▶ INFORMATION PROVIDED
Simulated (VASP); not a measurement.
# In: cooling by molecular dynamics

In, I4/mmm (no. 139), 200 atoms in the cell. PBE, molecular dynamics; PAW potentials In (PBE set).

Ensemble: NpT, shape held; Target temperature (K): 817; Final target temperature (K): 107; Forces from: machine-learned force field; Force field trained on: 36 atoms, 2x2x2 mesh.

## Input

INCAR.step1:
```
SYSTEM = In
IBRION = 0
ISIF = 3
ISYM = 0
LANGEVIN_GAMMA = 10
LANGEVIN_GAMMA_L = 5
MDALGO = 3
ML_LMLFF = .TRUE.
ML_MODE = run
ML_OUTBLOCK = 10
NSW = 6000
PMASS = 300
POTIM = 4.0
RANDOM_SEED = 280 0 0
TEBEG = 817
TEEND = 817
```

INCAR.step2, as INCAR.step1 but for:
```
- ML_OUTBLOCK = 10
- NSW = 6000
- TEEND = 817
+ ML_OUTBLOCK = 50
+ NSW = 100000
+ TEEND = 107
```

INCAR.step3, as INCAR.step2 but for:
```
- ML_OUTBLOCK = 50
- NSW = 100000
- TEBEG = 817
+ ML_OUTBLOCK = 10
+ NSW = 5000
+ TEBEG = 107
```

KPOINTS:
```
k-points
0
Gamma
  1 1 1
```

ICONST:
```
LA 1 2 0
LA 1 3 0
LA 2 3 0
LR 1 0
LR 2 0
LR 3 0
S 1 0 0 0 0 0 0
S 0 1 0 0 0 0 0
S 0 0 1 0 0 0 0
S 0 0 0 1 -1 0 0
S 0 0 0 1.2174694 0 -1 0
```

▶ WORK TASK
Write out all of the records once more, exactly.

▶ TASK OUTPUT
Simulated (VASP); not a measurement.
# In: cooling by molecular dynamics

In, I4/mmm (no. 139), 200 atoms in the cell. PBE, molecular dynamics; PAW potentials In (PBE set).

Ensemble: NpT, shape held; Target temperature (K): 817; Final target temperature (K): 107; Forces from: machine-learned force field; Force field trained on: 36 atoms, 2x2x2 mesh.

## Input

INCAR.step1:
```
SYSTEM = In
IBRION = 0
ISIF = 3
ISYM = 0
LANGEVIN_GAMMA = 10
LANGEVIN_GAMMA_L = 5
MDALGO = 3
ML_LMLFF = .TRUE.
ML_MODE = run
ML_OUTBLOCK = 10
NSW = 6000
PMASS = 300
POTIM = 4.0
RANDOM_SEED = 280 0 0
TEBEG = 817
TEEND = 817
```

INCAR.step2, as INCAR.step1 but for:
```
- ML_OUTBLOCK = 10
- NSW = 6000
- TEEND = 817
+ ML_OUTBLOCK = 50
+ NSW = 100000
+ TEEND = 107
```

INCAR.step3, as INCAR.step2 but for:
```
- ML_OUTBLOCK = 50
- NSW = 100000
- TEBEG = 817
+ ML_OUTBLOCK = 10
+ NSW = 5000
+ TEBEG = 107
```

KPOINTS:
```
k-points
0
Gamma
  1 1 1
```

ICONST:
```
LA 1 2 0
LA 1 3 0
LA 2 3 0
LR 1 0
LR 2 0
LR 3 0
S 1 0 0 0 0 0 0
S 0 1 0 0 0 0 0
S 0 0 1 0 0 0 0
S 0 0 0 1 -1 0 0
S 0 0 0 1.2174694 0 -1 0
```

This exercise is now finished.